**WORK TASK**
Reproduce the entries from their first line up to and including the line with "The indices refer". Leave out everything after it.

**DATA SUPPLIED**
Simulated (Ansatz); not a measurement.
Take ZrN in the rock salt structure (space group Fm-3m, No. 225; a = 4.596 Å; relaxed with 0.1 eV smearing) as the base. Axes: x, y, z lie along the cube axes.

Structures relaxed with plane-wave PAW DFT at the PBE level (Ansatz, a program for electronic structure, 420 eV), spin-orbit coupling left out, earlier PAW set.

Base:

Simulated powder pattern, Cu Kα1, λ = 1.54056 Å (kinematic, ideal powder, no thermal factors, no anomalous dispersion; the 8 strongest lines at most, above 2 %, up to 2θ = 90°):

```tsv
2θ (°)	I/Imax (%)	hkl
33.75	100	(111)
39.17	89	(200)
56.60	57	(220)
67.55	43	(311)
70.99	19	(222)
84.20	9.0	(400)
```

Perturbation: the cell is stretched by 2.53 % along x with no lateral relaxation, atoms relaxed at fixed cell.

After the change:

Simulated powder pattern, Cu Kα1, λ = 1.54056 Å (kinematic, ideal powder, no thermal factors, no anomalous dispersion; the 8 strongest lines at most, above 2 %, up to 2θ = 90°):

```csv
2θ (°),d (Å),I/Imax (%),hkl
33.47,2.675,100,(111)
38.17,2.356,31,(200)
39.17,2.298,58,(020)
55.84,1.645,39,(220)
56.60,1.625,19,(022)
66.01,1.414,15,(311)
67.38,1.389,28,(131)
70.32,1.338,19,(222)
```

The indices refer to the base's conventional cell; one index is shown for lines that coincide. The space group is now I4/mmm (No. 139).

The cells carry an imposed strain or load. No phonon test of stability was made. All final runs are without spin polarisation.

**TASK RESULT**
Simulated (Ansatz); not a measurement.
Take ZrN in the rock salt structure (space group Fm-3m, No. 225; a = 4.596 Å; relaxed with 0.1 eV smearing) as the base. Axes: x, y, z lie along the cube axes.

Structures relaxed with plane-wave PAW DFT at the PBE level (Ansatz, a program for electronic structure, 420 eV), spin-orbit coupling left out, earlier PAW set.

Base:

Simulated powder pattern, Cu Kα1, λ = 1.54056 Å (kinematic, ideal powder, no thermal factors, no anomalous dispersion; the 8 strongest lines at most, above 2 %, up to 2θ = 90°):

```tsv
2θ (°)	I/Imax (%)	hkl
33.75	100	(111)
39.17	89	(200)
56.60	57	(220)
67.55	43	(311)
70.99	19	(222)
84.20	9.0	(400)
```

Perturbation: the cell is stretched by 2.53 % along x with no lateral relaxation, atoms relaxed at fixed cell.

After the change:

Simulated powder pattern, Cu Kα1, λ = 1.54056 Å (kinematic, ideal powder, no thermal factors, no anomalous dispersion; the 8 strongest lines at most, above 2 %, up to 2θ = 90°):

```csv
2θ (°),d (Å),I/Imax (%),hkl
33.47,2.675,100,(111)
38.17,2.356,31,(200)
39.17,2.298,58,(020)
55.84,1.645,39,(220)
56.60,1.625,19,(022)
66.01,1.414,15,(311)
67.38,1.389,28,(131)
70.32,1.338,19,(222)
```

The indices refer to the base's conventional cell; one index is shown for lines that coincide. The space group is now I4/mmm (No. 139).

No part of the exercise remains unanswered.